## Assignment:
The entries below hold a line with "The cell comes" and a line with "The runs use". Return those lines and all that lie between them, exactly and only.

## Extracted entries:
·····

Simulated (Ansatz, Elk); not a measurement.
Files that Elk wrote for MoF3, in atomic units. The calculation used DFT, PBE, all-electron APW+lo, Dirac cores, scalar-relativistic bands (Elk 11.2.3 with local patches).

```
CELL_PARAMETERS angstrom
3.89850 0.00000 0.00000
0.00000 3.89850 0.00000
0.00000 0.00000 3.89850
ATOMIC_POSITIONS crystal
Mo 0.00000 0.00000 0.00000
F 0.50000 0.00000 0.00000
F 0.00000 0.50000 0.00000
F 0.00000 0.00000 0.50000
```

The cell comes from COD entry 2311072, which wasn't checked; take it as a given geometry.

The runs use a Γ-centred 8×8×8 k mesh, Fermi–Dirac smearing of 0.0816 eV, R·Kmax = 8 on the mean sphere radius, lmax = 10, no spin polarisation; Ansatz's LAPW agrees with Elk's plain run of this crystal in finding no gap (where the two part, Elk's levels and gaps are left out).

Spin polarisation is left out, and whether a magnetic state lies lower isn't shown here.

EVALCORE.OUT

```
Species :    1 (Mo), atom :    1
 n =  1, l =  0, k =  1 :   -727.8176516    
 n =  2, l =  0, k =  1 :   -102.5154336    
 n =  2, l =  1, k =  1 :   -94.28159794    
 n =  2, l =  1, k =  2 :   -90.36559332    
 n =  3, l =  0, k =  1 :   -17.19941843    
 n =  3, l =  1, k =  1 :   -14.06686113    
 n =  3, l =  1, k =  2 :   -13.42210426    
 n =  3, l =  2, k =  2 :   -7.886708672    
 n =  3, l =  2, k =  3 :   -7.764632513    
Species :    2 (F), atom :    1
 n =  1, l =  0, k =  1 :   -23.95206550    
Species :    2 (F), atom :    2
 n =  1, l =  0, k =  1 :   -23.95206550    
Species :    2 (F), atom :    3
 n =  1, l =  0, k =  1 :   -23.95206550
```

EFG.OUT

·····

## Task result:
The cell comes from COD entry 2311072, which wasn't checked; take it as a given geometry.

The runs use a Γ-centred 8×8×8 k mesh, Fermi–Dirac smearing of 0.0816 eV, R·Kmax = 8 on the mean sphere radius, lmax = 10, no spin polarisation; Ansatz's LAPW agrees with Elk's plain run of this crystal in finding no gap (where the two part, Elk's levels and gaps are left out).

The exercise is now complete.